▶ **Work item**
Some entries follow. Reproduce exactly the lines starting at the one with "## Stackings of MoTe2 on TaSe2" and stopping after the one with "Shifts are of".

---- Data extracts

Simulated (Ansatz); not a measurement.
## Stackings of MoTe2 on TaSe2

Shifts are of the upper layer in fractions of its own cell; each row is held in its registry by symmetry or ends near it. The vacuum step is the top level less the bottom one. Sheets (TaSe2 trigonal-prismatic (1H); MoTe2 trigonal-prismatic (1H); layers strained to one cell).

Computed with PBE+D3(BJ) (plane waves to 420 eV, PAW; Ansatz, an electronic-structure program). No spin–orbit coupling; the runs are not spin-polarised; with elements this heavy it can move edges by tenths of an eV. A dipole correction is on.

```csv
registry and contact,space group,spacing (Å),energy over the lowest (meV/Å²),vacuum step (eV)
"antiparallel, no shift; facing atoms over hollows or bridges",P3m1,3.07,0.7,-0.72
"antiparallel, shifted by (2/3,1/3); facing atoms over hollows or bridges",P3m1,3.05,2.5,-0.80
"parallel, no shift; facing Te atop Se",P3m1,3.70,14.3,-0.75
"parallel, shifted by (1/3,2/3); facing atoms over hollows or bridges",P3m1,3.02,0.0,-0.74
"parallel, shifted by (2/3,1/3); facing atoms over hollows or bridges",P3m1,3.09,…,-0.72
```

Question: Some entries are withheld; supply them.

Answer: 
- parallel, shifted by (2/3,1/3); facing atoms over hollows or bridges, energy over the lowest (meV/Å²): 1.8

--------

▶ **Task answer**
## Stackings of MoTe2 on TaSe2

Shifts are of the upper layer in fractions of its own cell; each row is held in its registry by symmetry or ends near it. The vacuum step is the top level less the bottom one. Sheets (TaSe2 trigonal-prismatic (1H); MoTe2 trigonal-prismatic (1H); layers strained to one cell).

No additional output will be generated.